· · · ·

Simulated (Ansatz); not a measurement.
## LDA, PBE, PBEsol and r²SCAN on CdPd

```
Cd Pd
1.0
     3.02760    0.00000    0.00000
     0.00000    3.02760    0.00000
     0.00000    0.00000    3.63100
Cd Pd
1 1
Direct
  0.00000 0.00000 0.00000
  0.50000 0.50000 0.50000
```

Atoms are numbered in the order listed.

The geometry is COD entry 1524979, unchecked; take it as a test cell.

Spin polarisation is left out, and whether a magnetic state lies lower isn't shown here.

· · · ·

Could the entire listing be reproduced without any alteration?

Worked solution:
Simulated (Ansatz); not a measurement.
## LDA, PBE, PBEsol and r²SCAN on CdPd

```
Cd Pd
1.0
     3.02760    0.00000    0.00000
     0.00000    3.02760    0.00000
     0.00000    0.00000    3.63100
Cd Pd
1 1
Direct
  0.00000 0.00000 0.00000
  0.50000 0.50000 0.50000
```

Atoms are numbered in the order listed.

The geometry is COD entry 1524979, unchecked; take it as a test cell.

Spin polarisation is left out, and whether a magnetic state lies lower isn't shown here.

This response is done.